= Work request =
Set down the listing below verbatim, but only from its first line through the line containing "Cell and atoms are relaxed at each pressure.".

_____
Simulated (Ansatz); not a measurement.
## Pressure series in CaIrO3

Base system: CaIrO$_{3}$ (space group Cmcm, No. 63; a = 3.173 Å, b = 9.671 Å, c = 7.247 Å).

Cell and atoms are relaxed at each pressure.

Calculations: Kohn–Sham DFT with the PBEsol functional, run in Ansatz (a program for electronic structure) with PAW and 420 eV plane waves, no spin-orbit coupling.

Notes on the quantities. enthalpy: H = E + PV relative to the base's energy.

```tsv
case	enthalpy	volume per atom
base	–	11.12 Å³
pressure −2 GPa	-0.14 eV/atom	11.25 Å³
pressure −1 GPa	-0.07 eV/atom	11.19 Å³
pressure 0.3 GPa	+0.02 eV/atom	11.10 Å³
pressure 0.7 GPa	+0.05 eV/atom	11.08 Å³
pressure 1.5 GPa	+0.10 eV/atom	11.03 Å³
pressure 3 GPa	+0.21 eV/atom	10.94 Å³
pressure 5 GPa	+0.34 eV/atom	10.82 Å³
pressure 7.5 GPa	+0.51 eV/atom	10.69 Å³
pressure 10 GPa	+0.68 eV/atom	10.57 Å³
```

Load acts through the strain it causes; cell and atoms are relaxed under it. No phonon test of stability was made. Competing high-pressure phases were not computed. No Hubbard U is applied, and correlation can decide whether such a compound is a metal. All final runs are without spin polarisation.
_____

= Exercise response =
Simulated (Ansatz); not a measurement.
## Pressure series in CaIrO3

Base system: CaIrO$_{3}$ (space group Cmcm, No. 63; a = 3.173 Å, b = 9.671 Å, c = 7.247 Å).

Cell and atoms are relaxed at each pressure.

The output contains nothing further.